▬▬▬▬▬▬▬▬▬▬

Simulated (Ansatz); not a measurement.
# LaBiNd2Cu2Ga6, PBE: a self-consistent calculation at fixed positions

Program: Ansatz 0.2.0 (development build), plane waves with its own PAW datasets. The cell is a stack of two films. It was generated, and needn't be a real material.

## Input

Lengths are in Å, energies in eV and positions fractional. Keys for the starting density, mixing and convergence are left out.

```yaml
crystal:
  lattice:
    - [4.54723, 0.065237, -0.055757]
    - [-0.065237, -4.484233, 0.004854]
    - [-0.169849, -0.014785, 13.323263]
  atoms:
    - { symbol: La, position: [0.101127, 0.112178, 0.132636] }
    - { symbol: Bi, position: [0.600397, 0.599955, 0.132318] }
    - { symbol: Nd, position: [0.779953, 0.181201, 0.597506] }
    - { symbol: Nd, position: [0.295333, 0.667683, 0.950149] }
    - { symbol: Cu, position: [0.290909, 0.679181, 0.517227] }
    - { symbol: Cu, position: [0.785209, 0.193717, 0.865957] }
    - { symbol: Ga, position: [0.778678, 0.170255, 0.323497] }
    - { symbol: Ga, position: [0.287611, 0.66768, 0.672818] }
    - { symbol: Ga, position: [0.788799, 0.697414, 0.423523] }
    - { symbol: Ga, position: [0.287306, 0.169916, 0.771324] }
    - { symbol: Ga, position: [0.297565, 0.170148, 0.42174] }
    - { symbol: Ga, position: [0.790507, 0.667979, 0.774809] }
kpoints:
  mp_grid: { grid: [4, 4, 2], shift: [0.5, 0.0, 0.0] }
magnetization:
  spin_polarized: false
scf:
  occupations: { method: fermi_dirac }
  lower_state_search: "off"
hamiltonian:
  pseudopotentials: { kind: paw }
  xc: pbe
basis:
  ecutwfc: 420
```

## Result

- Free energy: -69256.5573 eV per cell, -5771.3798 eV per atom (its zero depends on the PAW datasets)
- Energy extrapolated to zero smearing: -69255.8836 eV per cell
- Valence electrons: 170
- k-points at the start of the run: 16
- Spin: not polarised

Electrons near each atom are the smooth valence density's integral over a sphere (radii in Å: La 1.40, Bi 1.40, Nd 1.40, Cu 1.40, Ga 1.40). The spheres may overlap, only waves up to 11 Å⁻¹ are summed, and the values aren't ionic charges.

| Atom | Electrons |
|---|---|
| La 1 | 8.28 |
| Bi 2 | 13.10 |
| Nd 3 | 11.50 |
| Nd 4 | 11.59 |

▬▬▬▬▬▬▬▬▬▬

> [REQUIREMENT]
Lines from the top of the entries through the line with "- Spin: not polarised" are to be transcribed exactly, and nothing more.

> [TASK RESULT]
Simulated (Ansatz); not a measurement.
# LaBiNd2Cu2Ga6, PBE: a self-consistent calculation at fixed positions

Program: Ansatz 0.2.0 (development build), plane waves with its own PAW datasets. The cell is a stack of two films. It was generated, and needn't be a real material.

## Input

Lengths are in Å, energies in eV and positions fractional. Keys for the starting density, mixing and convergence are left out.

```yaml
crystal:
  lattice:
    - [4.54723, 0.065237, -0.055757]
    - [-0.065237, -4.484233, 0.004854]
    - [-0.169849, -0.014785, 13.323263]
  atoms:
    - { symbol: La, position: [0.101127, 0.112178, 0.132636] }
    - { symbol: Bi, position: [0.600397, 0.599955, 0.132318] }
    - { symbol: Nd, position: [0.779953, 0.181201, 0.597506] }
    - { symbol: Nd, position: [0.295333, 0.667683, 0.950149] }
    - { symbol: Cu, position: [0.290909, 0.679181, 0.517227] }
    - { symbol: Cu, position: [0.785209, 0.193717, 0.865957] }
    - { symbol: Ga, position: [0.778678, 0.170255, 0.323497] }
    - { symbol: Ga, position: [0.287611, 0.66768, 0.672818] }
    - { symbol: Ga, position: [0.788799, 0.697414, 0.423523] }
    - { symbol: Ga, position: [0.287306, 0.169916, 0.771324] }
    - { symbol: Ga, position: [0.297565, 0.170148, 0.42174] }
    - { symbol: Ga, position: [0.790507, 0.667979, 0.774809] }
kpoints:
  mp_grid: { grid: [4, 4, 2], shift: [0.5, 0.0, 0.0] }
magnetization:
  spin_polarized: false
scf:
  occupations: { method: fermi_dirac }
  lower_state_search: "off"
hamiltonian:
  pseudopotentials: { kind: paw }
  xc: pbe
basis:
  ecutwfc: 420
```

## Result

- Free energy: -69256.5573 eV per cell, -5771.3798 eV per atom (its zero depends on the PAW datasets)
- Energy extrapolated to zero smearing: -69255.8836 eV per cell
- Valence electrons: 170
- k-points at the start of the run: 16
- Spin: not polarised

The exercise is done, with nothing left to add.